-------- EXTRACTED RECORDS --------

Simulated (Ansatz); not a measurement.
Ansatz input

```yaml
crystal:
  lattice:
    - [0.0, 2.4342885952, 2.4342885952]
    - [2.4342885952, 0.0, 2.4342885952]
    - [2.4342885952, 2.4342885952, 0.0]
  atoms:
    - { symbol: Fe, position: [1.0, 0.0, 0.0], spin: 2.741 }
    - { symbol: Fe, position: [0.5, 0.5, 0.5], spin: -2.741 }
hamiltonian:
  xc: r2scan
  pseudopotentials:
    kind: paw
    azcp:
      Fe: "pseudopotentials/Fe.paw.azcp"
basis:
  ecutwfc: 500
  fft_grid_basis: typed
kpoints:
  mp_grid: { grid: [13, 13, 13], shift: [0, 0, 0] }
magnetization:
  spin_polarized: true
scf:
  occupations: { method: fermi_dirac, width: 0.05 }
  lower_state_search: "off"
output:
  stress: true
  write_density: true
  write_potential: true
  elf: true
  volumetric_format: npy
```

--------

### WORK ORDER
Type the data out again, exactly.

### TASK SOLUTION
Simulated (Ansatz); not a measurement.
Ansatz input

```yaml
crystal:
  lattice:
    - [0.0, 2.4342885952, 2.4342885952]
    - [2.4342885952, 0.0, 2.4342885952]
    - [2.4342885952, 2.4342885952, 0.0]
  atoms:
    - { symbol: Fe, position: [1.0, 0.0, 0.0], spin: 2.741 }
    - { symbol: Fe, position: [0.5, 0.5, 0.5], spin: -2.741 }
hamiltonian:
  xc: r2scan
  pseudopotentials:
    kind: paw
    azcp:
      Fe: "pseudopotentials/Fe.paw.azcp"
basis:
  ecutwfc: 500
  fft_grid_basis: typed
kpoints:
  mp_grid: { grid: [13, 13, 13], shift: [0, 0, 0] }
magnetization:
  spin_polarized: true
scf:
  occupations: { method: fermi_dirac, width: 0.05 }
  lower_state_search: "off"
output:
  stress: true
  write_density: true
  write_potential: true
  elf: true
  volumetric_format: npy
```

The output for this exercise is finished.